## REQUIREMENT
In the listing below, every entry should be duplicated exactly.

[[ RECORD EXTRACTS open ]]

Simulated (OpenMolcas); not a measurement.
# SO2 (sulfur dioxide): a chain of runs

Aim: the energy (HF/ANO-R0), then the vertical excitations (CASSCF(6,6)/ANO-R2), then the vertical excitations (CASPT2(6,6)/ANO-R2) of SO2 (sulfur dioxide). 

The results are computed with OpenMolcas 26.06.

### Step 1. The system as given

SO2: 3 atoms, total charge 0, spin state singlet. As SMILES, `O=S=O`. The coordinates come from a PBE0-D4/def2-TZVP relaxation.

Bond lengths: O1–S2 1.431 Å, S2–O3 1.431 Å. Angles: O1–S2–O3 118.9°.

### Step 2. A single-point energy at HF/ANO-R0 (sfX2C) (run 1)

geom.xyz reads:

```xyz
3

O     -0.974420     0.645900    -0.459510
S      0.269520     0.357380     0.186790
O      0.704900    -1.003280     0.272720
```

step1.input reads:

[[ RECORD EXTRACTS closed ]]

## WRITTEN REPLY
Simulated (OpenMolcas); not a measurement.
# SO2 (sulfur dioxide): a chain of runs

Aim: the energy (HF/ANO-R0), then the vertical excitations (CASSCF(6,6)/ANO-R2), then the vertical excitations (CASPT2(6,6)/ANO-R2) of SO2 (sulfur dioxide). 

The results are computed with OpenMolcas 26.06.

### Step 1. The system as given

SO2: 3 atoms, total charge 0, spin state singlet. As SMILES, `O=S=O`. The coordinates come from a PBE0-D4/def2-TZVP relaxation.

Bond lengths: O1–S2 1.431 Å, S2–O3 1.431 Å. Angles: O1–S2–O3 118.9°.

### Step 2. A single-point energy at HF/ANO-R0 (sfX2C) (run 1)

geom.xyz reads:

```xyz
3

O     -0.974420     0.645900    -0.459510
S      0.269520     0.357380     0.186790
O      0.704900    -1.003280     0.272720
```

step1.input reads:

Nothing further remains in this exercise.